···

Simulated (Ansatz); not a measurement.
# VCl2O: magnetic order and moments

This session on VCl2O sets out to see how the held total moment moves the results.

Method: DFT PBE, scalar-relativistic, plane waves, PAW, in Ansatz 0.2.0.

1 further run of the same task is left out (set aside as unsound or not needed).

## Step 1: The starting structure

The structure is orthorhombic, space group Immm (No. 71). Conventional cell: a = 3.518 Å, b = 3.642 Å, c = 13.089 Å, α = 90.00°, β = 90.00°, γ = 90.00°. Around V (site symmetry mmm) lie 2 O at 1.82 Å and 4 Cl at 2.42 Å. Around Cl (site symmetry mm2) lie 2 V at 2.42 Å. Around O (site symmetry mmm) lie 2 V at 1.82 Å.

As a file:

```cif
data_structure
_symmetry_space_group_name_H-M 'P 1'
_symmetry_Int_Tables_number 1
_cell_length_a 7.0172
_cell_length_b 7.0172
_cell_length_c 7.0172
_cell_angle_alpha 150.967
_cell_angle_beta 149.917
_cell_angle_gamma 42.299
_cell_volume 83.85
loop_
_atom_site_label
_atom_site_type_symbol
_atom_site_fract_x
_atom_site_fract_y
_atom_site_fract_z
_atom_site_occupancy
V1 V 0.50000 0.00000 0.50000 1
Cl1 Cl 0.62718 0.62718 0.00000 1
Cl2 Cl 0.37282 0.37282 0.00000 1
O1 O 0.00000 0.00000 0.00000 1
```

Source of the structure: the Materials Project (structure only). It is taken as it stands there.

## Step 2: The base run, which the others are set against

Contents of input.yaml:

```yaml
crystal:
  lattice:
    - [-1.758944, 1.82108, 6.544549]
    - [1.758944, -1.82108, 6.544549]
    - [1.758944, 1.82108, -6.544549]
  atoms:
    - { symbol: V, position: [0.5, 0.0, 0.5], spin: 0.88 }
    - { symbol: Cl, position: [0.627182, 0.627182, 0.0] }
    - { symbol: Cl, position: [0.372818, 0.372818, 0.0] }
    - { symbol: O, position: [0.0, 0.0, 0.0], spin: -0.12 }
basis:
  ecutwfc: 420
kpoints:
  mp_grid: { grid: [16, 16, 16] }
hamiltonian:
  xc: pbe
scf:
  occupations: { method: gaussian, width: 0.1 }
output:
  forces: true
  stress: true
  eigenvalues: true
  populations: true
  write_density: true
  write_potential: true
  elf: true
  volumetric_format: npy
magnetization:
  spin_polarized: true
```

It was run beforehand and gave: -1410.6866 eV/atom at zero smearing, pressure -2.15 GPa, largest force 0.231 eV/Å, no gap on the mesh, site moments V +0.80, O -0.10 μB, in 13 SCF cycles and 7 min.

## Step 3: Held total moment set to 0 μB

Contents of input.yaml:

···

Your task is to quote, without any alteration, the lines running from the top of the records to the line that holds "It was run beforehand", both included.

Simulated (Ansatz); not a measurement.
# VCl2O: magnetic order and moments

This session on VCl2O sets out to see how the held total moment moves the results.

Method: DFT PBE, scalar-relativistic, plane waves, PAW, in Ansatz 0.2.0.

1 further run of the same task is left out (set aside as unsound or not needed).

## Step 1: The starting structure

The structure is orthorhombic, space group Immm (No. 71). Conventional cell: a = 3.518 Å, b = 3.642 Å, c = 13.089 Å, α = 90.00°, β = 90.00°, γ = 90.00°. Around V (site symmetry mmm) lie 2 O at 1.82 Å and 4 Cl at 2.42 Å. Around Cl (site symmetry mm2) lie 2 V at 2.42 Å. Around O (site symmetry mmm) lie 2 V at 1.82 Å.

As a file:

```cif
data_structure
_symmetry_space_group_name_H-M 'P 1'
_symmetry_Int_Tables_number 1
_cell_length_a 7.0172
_cell_length_b 7.0172
_cell_length_c 7.0172
_cell_angle_alpha 150.967
_cell_angle_beta 149.917
_cell_angle_gamma 42.299
_cell_volume 83.85
loop_
_atom_site_label
_atom_site_type_symbol
_atom_site_fract_x
_atom_site_fract_y
_atom_site_fract_z
_atom_site_occupancy
V1 V 0.50000 0.00000 0.50000 1
Cl1 Cl 0.62718 0.62718 0.00000 1
Cl2 Cl 0.37282 0.37282 0.00000 1
O1 O 0.00000 0.00000 0.00000 1
```

Source of the structure: the Materials Project (structure only). It is taken as it stands there.

## Step 2: The base run, which the others are set against

Contents of input.yaml:

```yaml
crystal:
  lattice:
    - [-1.758944, 1.82108, 6.544549]
    - [1.758944, -1.82108, 6.544549]
    - [1.758944, 1.82108, -6.544549]
  atoms:
    - { symbol: V, position: [0.5, 0.0, 0.5], spin: 0.88 }
    - { symbol: Cl, position: [0.627182, 0.627182, 0.0] }
    - { symbol: Cl, position: [0.372818, 0.372818, 0.0] }
    - { symbol: O, position: [0.0, 0.0, 0.0], spin: -0.12 }
basis:
  ecutwfc: 420
kpoints:
  mp_grid: { grid: [16, 16, 16] }
hamiltonian:
  xc: pbe
scf:
  occupations: { method: gaussian, width: 0.1 }
output:
  forces: true
  stress: true
  eigenvalues: true
  populations: true
  write_density: true
  write_potential: true
  elf: true
  volumetric_format: npy
magnetization:
  spin_polarized: true
```

It was run beforehand and gave: -1410.6866 eV/atom at zero smearing, pressure -2.15 GPa, largest force 0.231 eV/Å, no gap on the mesh, site moments V +0.80, O -0.10 μB, in 13 SCF cycles and 7 min.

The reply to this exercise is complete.